Activity
Write out the entries below once more, exactly.

Supplied records
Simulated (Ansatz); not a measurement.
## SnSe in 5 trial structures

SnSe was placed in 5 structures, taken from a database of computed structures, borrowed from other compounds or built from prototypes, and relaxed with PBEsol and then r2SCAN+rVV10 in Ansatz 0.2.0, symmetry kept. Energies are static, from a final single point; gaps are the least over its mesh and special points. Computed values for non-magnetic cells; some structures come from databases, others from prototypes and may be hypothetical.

Your solution
Simulated (Ansatz); not a measurement.
## SnSe in 5 trial structures

SnSe was placed in 5 structures, taken from a database of computed structures, borrowed from other compounds or built from prototypes, and relaxed with PBEsol and then r2SCAN+rVV10 in Ansatz 0.2.0, symmetry kept. Energies are static, from a final single point; gaps are the least over its mesh and special points. Computed values for non-magnetic cells; some structures come from databases, others from prototypes and may be hypothetical.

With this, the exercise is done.